▶ [Brief]
Take the entries below and reproduce them word for word.

▶ [Dataset]
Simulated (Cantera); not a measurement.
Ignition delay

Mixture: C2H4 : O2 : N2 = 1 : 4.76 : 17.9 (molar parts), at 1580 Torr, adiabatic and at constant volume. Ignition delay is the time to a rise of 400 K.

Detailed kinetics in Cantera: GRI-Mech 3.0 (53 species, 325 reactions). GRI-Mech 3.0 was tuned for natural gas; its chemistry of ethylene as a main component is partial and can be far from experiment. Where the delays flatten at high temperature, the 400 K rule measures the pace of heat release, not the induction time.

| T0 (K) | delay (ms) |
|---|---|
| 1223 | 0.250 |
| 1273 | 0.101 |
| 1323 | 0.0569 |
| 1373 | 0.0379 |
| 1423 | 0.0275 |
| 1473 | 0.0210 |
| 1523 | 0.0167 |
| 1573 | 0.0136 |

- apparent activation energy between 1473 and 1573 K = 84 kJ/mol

▶ [Response box]
Simulated (Cantera); not a measurement.
Ignition delay

Mixture: C2H4 : O2 : N2 = 1 : 4.76 : 17.9 (molar parts), at 1580 Torr, adiabatic and at constant volume. Ignition delay is the time to a rise of 400 K.

Detailed kinetics in Cantera: GRI-Mech 3.0 (53 species, 325 reactions). GRI-Mech 3.0 was tuned for natural gas; its chemistry of ethylene as a main component is partial and can be far from experiment. Where the delays flatten at high temperature, the 400 K rule measures the pace of heat release, not the induction time.

| T0 (K) | delay (ms) |
|---|---|
| 1223 | 0.250 |
| 1273 | 0.101 |
| 1323 | 0.0569 |
| 1373 | 0.0379 |
| 1423 | 0.0275 |
| 1473 | 0.0210 |
| 1523 | 0.0167 |
| 1573 | 0.0136 |

- apparent activation energy between 1473 and 1573 K = 84 kJ/mol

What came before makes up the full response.